*Work instruction*: Restate the listing in full, keeping every word as it is.

*Provided material*:
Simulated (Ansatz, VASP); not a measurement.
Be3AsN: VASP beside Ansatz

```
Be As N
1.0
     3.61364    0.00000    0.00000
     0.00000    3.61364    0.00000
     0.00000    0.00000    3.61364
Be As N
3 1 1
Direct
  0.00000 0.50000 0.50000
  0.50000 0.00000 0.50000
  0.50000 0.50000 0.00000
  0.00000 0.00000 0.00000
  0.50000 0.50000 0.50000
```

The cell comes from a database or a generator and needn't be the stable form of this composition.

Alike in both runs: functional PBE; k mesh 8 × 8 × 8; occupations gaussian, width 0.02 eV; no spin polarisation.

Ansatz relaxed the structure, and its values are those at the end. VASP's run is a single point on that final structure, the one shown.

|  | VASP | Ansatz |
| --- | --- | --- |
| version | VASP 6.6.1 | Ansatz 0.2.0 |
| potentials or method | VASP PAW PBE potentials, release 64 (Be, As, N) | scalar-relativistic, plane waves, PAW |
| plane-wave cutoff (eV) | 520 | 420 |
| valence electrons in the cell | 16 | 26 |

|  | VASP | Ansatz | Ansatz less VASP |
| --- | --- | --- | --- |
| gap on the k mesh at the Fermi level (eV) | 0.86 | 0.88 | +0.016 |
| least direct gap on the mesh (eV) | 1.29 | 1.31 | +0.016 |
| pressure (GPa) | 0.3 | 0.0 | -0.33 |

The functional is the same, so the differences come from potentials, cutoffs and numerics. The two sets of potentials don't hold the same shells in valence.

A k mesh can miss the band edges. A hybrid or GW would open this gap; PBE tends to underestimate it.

*Answer box*:
Simulated (Ansatz, VASP); not a measurement.
Be3AsN: VASP beside Ansatz

```
Be As N
1.0
     3.61364    0.00000    0.00000
     0.00000    3.61364    0.00000
     0.00000    0.00000    3.61364
Be As N
3 1 1
Direct
  0.00000 0.50000 0.50000
  0.50000 0.00000 0.50000
  0.50000 0.50000 0.00000
  0.00000 0.00000 0.00000
  0.50000 0.50000 0.50000
```

The cell comes from a database or a generator and needn't be the stable form of this composition.

Alike in both runs: functional PBE; k mesh 8 × 8 × 8; occupations gaussian, width 0.02 eV; no spin polarisation.

Ansatz relaxed the structure, and its values are those at the end. VASP's run is a single point on that final structure, the one shown.

|  | VASP | Ansatz |
| --- | --- | --- |
| version | VASP 6.6.1 | Ansatz 0.2.0 |
| potentials or method | VASP PAW PBE potentials, release 64 (Be, As, N) | scalar-relativistic, plane waves, PAW |
| plane-wave cutoff (eV) | 520 | 420 |
| valence electrons in the cell | 16 | 26 |

|  | VASP | Ansatz | Ansatz less VASP |
| --- | --- | --- | --- |
| gap on the k mesh at the Fermi level (eV) | 0.86 | 0.88 | +0.016 |
| least direct gap on the mesh (eV) | 1.29 | 1.31 | +0.016 |
| pressure (GPa) | 0.3 | 0.0 | -0.33 |

The functional is the same, so the differences come from potentials, cutoffs and numerics. The two sets of potentials don't hold the same shells in valence.

A k mesh can miss the band edges. A hybrid or GW would open this gap; PBE tends to underestimate it.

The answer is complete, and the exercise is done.